— Extracted information —
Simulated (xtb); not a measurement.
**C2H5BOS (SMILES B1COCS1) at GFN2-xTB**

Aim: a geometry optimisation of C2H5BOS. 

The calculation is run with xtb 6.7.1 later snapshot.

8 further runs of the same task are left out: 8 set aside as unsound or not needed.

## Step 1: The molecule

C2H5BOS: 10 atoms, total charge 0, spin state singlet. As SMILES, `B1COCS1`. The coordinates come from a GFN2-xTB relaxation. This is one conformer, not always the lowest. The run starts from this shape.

— Assigned task —
An exact transcription of the lines from the start of the listing through the line bearing "## Step 1: The molecule" is the whole answer.

— Exercise answer —
Simulated (xtb); not a measurement.
**C2H5BOS (SMILES B1COCS1) at GFN2-xTB**

Aim: a geometry optimisation of C2H5BOS. 

The calculation is run with xtb 6.7.1 later snapshot.

8 further runs of the same task are left out: 8 set aside as unsound or not needed.

## Step 1: The molecule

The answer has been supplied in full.